[Assigned task]
The answer must be an exact reproduction of the lines from the start of the records below through the line containing "A: The means", and nothing more.

━━━━━━━━━━

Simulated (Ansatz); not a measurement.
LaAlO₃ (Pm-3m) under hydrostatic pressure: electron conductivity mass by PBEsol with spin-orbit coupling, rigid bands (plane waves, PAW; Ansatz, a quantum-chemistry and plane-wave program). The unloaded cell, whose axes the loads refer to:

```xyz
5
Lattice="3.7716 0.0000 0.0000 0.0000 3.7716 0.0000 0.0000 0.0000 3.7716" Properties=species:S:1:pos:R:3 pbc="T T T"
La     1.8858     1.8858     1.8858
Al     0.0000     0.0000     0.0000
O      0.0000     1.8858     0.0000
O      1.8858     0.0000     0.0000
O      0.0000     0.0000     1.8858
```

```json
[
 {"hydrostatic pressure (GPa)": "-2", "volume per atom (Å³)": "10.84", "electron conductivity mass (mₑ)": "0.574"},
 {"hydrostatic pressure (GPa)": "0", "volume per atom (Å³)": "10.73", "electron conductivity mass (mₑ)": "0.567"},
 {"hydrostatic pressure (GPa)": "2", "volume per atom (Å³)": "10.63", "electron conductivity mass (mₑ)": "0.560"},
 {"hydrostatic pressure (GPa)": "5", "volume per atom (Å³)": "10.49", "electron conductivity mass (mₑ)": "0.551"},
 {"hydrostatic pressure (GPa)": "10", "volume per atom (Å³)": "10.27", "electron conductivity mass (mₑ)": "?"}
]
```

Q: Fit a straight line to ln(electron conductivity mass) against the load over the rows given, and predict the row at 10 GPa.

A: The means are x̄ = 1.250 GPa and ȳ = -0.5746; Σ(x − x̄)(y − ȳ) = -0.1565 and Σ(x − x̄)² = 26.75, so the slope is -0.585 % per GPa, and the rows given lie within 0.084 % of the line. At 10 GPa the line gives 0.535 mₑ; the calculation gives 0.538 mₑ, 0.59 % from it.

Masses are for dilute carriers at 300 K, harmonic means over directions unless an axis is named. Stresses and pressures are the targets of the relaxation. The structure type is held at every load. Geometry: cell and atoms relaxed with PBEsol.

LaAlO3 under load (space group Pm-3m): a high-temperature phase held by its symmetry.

━━━━━━━━━━

[Answer box]
Simulated (Ansatz); not a measurement.
LaAlO₃ (Pm-3m) under hydrostatic pressure: electron conductivity mass by PBEsol with spin-orbit coupling, rigid bands (plane waves, PAW; Ansatz, a quantum-chemistry and plane-wave program). The unloaded cell, whose axes the loads refer to:

```xyz
5
Lattice="3.7716 0.0000 0.0000 0.0000 3.7716 0.0000 0.0000 0.0000 3.7716" Properties=species:S:1:pos:R:3 pbc="T T T"
La     1.8858     1.8858     1.8858
Al     0.0000     0.0000     0.0000
O      0.0000     1.8858     0.0000
O      1.8858     0.0000     0.0000
O      0.0000     0.0000     1.8858
```

```json
[
 {"hydrostatic pressure (GPa)": "-2", "volume per atom (Å³)": "10.84", "electron conductivity mass (mₑ)": "0.574"},
 {"hydrostatic pressure (GPa)": "0", "volume per atom (Å³)": "10.73", "electron conductivity mass (mₑ)": "0.567"},
 {"hydrostatic pressure (GPa)": "2", "volume per atom (Å³)": "10.63", "electron conductivity mass (mₑ)": "0.560"},
 {"hydrostatic pressure (GPa)": "5", "volume per atom (Å³)": "10.49", "electron conductivity mass (mₑ)": "0.551"},
 {"hydrostatic pressure (GPa)": "10", "volume per atom (Å³)": "10.27", "electron conductivity mass (mₑ)": "?"}
]
```

Q: Fit a straight line to ln(electron conductivity mass) against the load over the rows given, and predict the row at 10 GPa.

A: The means are x̄ = 1.250 GPa and ȳ = -0.5746; Σ(x − x̄)(y − ȳ) = -0.1565 and Σ(x − x̄)² = 26.75, so the slope is -0.585 % per GPa, and the rows given lie within 0.084 % of the line. At 10 GPa the line gives 0.535 mₑ; the calculation gives 0.538 mₑ, 0.59 % from it.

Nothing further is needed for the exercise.